• _ACTION ITEM_:
Copy word for word, please, the lines of the entries below running from the one containing "PySCF 2.14.0. Atoms count from 0." to the one containing "Level: delta-SCF UKS", both ends included.

• _RECORD EXCERPTS_:
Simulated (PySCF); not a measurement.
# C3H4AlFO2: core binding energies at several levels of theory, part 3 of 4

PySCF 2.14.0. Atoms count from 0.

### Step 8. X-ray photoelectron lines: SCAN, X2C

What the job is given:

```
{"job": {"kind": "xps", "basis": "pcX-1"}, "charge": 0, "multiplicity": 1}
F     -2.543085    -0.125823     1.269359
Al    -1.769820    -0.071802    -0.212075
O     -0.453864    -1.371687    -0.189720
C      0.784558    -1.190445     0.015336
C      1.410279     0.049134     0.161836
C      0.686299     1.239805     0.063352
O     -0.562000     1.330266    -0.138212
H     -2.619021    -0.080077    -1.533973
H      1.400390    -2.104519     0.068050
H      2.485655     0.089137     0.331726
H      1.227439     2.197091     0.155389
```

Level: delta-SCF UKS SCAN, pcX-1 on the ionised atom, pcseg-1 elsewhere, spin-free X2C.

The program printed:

• _REPLY_:
PySCF 2.14.0. Atoms count from 0.

### Step 8. X-ray photoelectron lines: SCAN, X2C

What the job is given:

```
{"job": {"kind": "xps", "basis": "pcX-1"}, "charge": 0, "multiplicity": 1}
F     -2.543085    -0.125823     1.269359
Al    -1.769820    -0.071802    -0.212075
O     -0.453864    -1.371687    -0.189720
C      0.784558    -1.190445     0.015336
C      1.410279     0.049134     0.161836
C      0.686299     1.239805     0.063352
O     -0.562000     1.330266    -0.138212
H     -2.619021    -0.080077    -1.533973
H      1.400390    -2.104519     0.068050
H      2.485655     0.089137     0.331726
H      1.227439     2.197091     0.155389
```

Level: delta-SCF UKS SCAN, pcX-1 on the ionised atom, pcseg-1 elsewhere, spin-free X2C.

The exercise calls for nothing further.